Transcribe the full listing exactly.

- - -

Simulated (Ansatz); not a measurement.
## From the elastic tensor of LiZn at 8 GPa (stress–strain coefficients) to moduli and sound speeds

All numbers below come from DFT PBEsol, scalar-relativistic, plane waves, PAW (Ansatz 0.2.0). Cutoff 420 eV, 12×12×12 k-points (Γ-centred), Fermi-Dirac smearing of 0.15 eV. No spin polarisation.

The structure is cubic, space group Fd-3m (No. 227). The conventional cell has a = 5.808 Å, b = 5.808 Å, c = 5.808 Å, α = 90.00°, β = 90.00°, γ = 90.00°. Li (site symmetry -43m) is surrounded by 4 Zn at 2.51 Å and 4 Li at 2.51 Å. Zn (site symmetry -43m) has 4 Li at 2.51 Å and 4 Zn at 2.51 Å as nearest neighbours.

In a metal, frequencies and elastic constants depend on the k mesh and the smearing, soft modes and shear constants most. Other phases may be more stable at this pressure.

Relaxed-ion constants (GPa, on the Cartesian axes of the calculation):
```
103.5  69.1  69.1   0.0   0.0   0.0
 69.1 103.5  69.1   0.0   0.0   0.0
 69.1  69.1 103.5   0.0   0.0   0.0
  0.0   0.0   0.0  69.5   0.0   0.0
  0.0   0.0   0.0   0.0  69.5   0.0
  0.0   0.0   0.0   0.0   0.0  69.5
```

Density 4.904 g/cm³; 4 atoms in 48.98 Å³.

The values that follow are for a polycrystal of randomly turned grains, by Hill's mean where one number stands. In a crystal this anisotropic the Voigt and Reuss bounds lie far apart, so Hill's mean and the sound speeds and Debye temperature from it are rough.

- - -

- Exercise output:
Simulated (Ansatz); not a measurement.
## From the elastic tensor of LiZn at 8 GPa (stress–strain coefficients) to moduli and sound speeds

All numbers below come from DFT PBEsol, scalar-relativistic, plane waves, PAW (Ansatz 0.2.0). Cutoff 420 eV, 12×12×12 k-points (Γ-centred), Fermi-Dirac smearing of 0.15 eV. No spin polarisation.

The structure is cubic, space group Fd-3m (No. 227). The conventional cell has a = 5.808 Å, b = 5.808 Å, c = 5.808 Å, α = 90.00°, β = 90.00°, γ = 90.00°. Li (site symmetry -43m) is surrounded by 4 Zn at 2.51 Å and 4 Li at 2.51 Å. Zn (site symmetry -43m) has 4 Li at 2.51 Å and 4 Zn at 2.51 Å as nearest neighbours.

In a metal, frequencies and elastic constants depend on the k mesh and the smearing, soft modes and shear constants most. Other phases may be more stable at this pressure.

Relaxed-ion constants (GPa, on the Cartesian axes of the calculation):
```
103.5  69.1  69.1   0.0   0.0   0.0
 69.1 103.5  69.1   0.0   0.0   0.0
 69.1  69.1 103.5   0.0   0.0   0.0
  0.0   0.0   0.0  69.5   0.0   0.0
  0.0   0.0   0.0   0.0  69.5   0.0
  0.0   0.0   0.0   0.0   0.0  69.5
```

Density 4.904 g/cm³; 4 atoms in 48.98 Å³.

The values that follow are for a polycrystal of randomly turned grains, by Hill's mean where one number stands. In a crystal this anisotropic the Voigt and Reuss bounds lie far apart, so Hill's mean and the sound speeds and Debye temperature from it are rough.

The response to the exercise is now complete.